────────────────────

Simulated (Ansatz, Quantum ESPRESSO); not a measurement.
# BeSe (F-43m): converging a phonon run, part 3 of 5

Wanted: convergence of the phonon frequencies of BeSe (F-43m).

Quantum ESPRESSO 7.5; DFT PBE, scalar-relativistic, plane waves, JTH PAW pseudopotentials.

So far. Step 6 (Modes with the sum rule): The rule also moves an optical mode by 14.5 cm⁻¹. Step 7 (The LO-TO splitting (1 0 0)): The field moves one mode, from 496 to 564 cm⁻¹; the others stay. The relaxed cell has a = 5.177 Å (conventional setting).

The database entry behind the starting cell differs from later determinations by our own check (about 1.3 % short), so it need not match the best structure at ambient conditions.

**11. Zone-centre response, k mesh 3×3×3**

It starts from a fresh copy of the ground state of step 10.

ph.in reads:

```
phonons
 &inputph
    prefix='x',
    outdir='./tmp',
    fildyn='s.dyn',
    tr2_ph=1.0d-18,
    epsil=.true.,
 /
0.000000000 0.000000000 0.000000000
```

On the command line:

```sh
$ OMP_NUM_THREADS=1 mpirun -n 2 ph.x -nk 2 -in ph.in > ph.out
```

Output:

────────────────────

Copy out the data above word for word, starting at its first line and ending with the line that contains "Quantum ESPRESSO 7.5;".

Simulated (Ansatz, Quantum ESPRESSO); not a measurement.
# BeSe (F-43m): converging a phonon run, part 3 of 5

Wanted: convergence of the phonon frequencies of BeSe (F-43m).

Quantum ESPRESSO 7.5; DFT PBE, scalar-relativistic, plane waves, JTH PAW pseudopotentials.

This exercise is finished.